+--

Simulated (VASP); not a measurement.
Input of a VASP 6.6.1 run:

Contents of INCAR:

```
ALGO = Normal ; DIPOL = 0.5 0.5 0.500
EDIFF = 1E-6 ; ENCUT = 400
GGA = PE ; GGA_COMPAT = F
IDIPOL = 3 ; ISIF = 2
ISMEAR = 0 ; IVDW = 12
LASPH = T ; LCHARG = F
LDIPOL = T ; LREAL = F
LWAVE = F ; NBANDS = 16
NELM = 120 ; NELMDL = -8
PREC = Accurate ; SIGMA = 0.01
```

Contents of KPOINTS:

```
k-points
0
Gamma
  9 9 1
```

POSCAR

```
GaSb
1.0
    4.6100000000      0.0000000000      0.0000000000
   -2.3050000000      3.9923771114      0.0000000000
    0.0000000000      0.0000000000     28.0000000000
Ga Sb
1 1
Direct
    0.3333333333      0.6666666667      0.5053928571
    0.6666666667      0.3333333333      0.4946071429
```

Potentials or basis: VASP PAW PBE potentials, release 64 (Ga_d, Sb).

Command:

+--

## Exercise:
Would you give the entries back word for word?

## Exercise response:
Simulated (VASP); not a measurement.
Input of a VASP 6.6.1 run:

Contents of INCAR:

```
ALGO = Normal ; DIPOL = 0.5 0.5 0.500
EDIFF = 1E-6 ; ENCUT = 400
GGA = PE ; GGA_COMPAT = F
IDIPOL = 3 ; ISIF = 2
ISMEAR = 0 ; IVDW = 12
LASPH = T ; LCHARG = F
LDIPOL = T ; LREAL = F
LWAVE = F ; NBANDS = 16
NELM = 120 ; NELMDL = -8
PREC = Accurate ; SIGMA = 0.01
```

Contents of KPOINTS:

```
k-points
0
Gamma
  9 9 1
```

POSCAR

```
GaSb
1.0
    4.6100000000      0.0000000000      0.0000000000
   -2.3050000000      3.9923771114      0.0000000000
    0.0000000000      0.0000000000     28.0000000000
Ga Sb
1 1
Direct
    0.3333333333      0.6666666667      0.5053928571
    0.6666666667      0.3333333333      0.4946071429
```

Potentials or basis: VASP PAW PBE potentials, release 64 (Ga_d, Sb).

Command:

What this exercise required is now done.